--- Dataset excerpts Enclosed Below ---

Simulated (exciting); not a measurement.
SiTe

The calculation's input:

--- End of Enclosed Dataset excerpts ---

*Assignment*: Give back each entry exactly as it was written.

*Exercise answer*:
Simulated (exciting); not a measurement.
SiTe

The calculation's input:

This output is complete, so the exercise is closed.